### Brief:
Please write out exactly, and only, the lines from the first in the material below to the line containing "at 2.38 Å |", both included.

### Dataset excerpts:

● ● ● ● ●

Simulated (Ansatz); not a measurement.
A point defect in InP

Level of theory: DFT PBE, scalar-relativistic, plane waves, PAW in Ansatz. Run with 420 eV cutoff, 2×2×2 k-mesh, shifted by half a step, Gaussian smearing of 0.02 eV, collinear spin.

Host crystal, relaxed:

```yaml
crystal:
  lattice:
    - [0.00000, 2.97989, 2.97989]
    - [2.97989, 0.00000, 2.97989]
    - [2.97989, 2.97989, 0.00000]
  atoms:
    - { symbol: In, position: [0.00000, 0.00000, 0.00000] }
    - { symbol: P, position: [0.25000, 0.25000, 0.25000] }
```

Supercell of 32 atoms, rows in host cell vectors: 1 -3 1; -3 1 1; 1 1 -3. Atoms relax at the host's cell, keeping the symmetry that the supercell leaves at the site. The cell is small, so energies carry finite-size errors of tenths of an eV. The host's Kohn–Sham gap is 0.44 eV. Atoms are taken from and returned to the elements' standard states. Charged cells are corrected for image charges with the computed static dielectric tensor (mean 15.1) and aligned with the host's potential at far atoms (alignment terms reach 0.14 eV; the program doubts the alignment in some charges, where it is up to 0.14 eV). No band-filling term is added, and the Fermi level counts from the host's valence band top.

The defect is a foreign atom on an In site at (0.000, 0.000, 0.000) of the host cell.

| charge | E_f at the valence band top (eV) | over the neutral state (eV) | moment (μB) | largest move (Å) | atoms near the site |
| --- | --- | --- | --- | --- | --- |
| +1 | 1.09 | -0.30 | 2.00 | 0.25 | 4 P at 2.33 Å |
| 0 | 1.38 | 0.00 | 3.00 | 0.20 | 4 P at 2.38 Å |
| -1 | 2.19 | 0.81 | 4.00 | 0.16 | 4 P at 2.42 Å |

● ● ● ● ●

### Exercise result:
Simulated (Ansatz); not a measurement.
A point defect in InP

Level of theory: DFT PBE, scalar-relativistic, plane waves, PAW in Ansatz. Run with 420 eV cutoff, 2×2×2 k-mesh, shifted by half a step, Gaussian smearing of 0.02 eV, collinear spin.

Host crystal, relaxed:

```yaml
crystal:
  lattice:
    - [0.00000, 2.97989, 2.97989]
    - [2.97989, 0.00000, 2.97989]
    - [2.97989, 2.97989, 0.00000]
  atoms:
    - { symbol: In, position: [0.00000, 0.00000, 0.00000] }
    - { symbol: P, position: [0.25000, 0.25000, 0.25000] }
```

Supercell of 32 atoms, rows in host cell vectors: 1 -3 1; -3 1 1; 1 1 -3. Atoms relax at the host's cell, keeping the symmetry that the supercell leaves at the site. The cell is small, so energies carry finite-size errors of tenths of an eV. The host's Kohn–Sham gap is 0.44 eV. Atoms are taken from and returned to the elements' standard states. Charged cells are corrected for image charges with the computed static dielectric tensor (mean 15.1) and aligned with the host's potential at far atoms (alignment terms reach 0.14 eV; the program doubts the alignment in some charges, where it is up to 0.14 eV). No band-filling term is added, and the Fermi level counts from the host's valence band top.

The defect is a foreign atom on an In site at (0.000, 0.000, 0.000) of the host cell.

| charge | E_f at the valence band top (eV) | over the neutral state (eV) | moment (μB) | largest move (Å) | atoms near the site |
| --- | --- | --- | --- | --- | --- |
| +1 | 1.09 | -0.30 | 2.00 | 0.25 | 4 P at 2.33 Å |
| 0 | 1.38 | 0.00 | 3.00 | 0.20 | 4 P at 2.38 Å |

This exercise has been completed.